Work order -> Return exactly and only these lines: the first of the listing through the one containing "The COD entry's".

Entries supplied ->
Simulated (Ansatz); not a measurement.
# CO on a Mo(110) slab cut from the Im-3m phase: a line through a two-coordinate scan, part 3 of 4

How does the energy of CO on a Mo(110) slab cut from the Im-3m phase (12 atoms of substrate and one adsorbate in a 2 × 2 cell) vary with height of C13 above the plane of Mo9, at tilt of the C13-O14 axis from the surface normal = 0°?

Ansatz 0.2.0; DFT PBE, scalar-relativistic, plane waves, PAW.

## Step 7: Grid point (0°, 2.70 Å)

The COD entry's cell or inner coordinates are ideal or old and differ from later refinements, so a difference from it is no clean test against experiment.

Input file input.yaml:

Response box ->
Simulated (Ansatz); not a measurement.
# CO on a Mo(110) slab cut from the Im-3m phase: a line through a two-coordinate scan, part 3 of 4

How does the energy of CO on a Mo(110) slab cut from the Im-3m phase (12 atoms of substrate and one adsorbate in a 2 × 2 cell) vary with height of C13 above the plane of Mo9, at tilt of the C13-O14 axis from the surface normal = 0°?

Ansatz 0.2.0; DFT PBE, scalar-relativistic, plane waves, PAW.

## Step 7: Grid point (0°, 2.70 Å)

The COD entry's cell or inner coordinates are ideal or old and differ from later refinements, so a difference from it is no clean test against experiment.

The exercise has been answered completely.